#### Data listing
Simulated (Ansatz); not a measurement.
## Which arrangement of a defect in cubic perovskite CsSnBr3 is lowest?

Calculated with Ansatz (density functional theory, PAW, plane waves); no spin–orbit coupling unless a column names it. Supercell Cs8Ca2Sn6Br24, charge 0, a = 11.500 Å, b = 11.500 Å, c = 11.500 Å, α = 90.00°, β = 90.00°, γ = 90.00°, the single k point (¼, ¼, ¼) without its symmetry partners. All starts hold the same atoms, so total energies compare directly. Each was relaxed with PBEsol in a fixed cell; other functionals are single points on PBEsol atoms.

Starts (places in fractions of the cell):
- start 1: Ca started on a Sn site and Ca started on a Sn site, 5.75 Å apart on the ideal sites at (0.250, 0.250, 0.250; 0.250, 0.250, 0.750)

#### Work item
Beginning with the line containing "## Which arrangement" in the material above, copy every line exactly until you have copied the line containing "Starts (places in".

#### Task solution
## Which arrangement of a defect in cubic perovskite CsSnBr3 is lowest?

Calculated with Ansatz (density functional theory, PAW, plane waves); no spin–orbit coupling unless a column names it. Supercell Cs8Ca2Sn6Br24, charge 0, a = 11.500 Å, b = 11.500 Å, c = 11.500 Å, α = 90.00°, β = 90.00°, γ = 90.00°, the single k point (¼, ¼, ¼) without its symmetry partners. All starts hold the same atoms, so total energies compare directly. Each was relaxed with PBEsol in a fixed cell; other functionals are single points on PBEsol atoms.

Starts (places in fractions of the cell):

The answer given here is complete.